* Work order
Please reproduce the data in its entirety, word for word.

* Record extracts
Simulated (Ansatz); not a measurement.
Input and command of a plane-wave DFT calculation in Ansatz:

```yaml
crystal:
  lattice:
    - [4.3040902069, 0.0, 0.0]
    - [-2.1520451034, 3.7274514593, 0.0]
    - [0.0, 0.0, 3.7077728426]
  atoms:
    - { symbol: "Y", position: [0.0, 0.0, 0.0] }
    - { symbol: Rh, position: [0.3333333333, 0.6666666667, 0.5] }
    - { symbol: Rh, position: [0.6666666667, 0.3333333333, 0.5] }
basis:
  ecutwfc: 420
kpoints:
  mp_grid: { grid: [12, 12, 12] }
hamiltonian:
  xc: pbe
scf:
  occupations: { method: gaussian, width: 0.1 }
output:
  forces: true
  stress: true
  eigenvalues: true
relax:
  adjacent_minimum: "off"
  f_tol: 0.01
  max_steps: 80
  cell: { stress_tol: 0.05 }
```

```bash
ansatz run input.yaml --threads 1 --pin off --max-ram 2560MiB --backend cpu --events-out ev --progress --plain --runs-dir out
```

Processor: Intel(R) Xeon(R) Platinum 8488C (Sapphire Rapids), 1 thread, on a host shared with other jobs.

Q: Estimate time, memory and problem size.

* Exercise answer
Simulated (Ansatz); not a measurement.
Input and command of a plane-wave DFT calculation in Ansatz:

```yaml
crystal:
  lattice:
    - [4.3040902069, 0.0, 0.0]
    - [-2.1520451034, 3.7274514593, 0.0]
    - [0.0, 0.0, 3.7077728426]
  atoms:
    - { symbol: "Y", position: [0.0, 0.0, 0.0] }
    - { symbol: Rh, position: [0.3333333333, 0.6666666667, 0.5] }
    - { symbol: Rh, position: [0.6666666667, 0.3333333333, 0.5] }
basis:
  ecutwfc: 420
kpoints:
  mp_grid: { grid: [12, 12, 12] }
hamiltonian:
  xc: pbe
scf:
  occupations: { method: gaussian, width: 0.1 }
output:
  forces: true
  stress: true
  eigenvalues: true
relax:
  adjacent_minimum: "off"
  f_tol: 0.01
  max_steps: 80
  cell: { stress_tol: 0.05 }
```

```bash
ansatz run input.yaml --threads 1 --pin off --max-ram 2560MiB --backend cpu --events-out ev --progress --plain --runs-dir out
```

Processor: Intel(R) Xeon(R) Platinum 8488C (Sapphire Rapids), 1 thread, on a host shared with other jobs.

Q: Estimate time, memory and problem size.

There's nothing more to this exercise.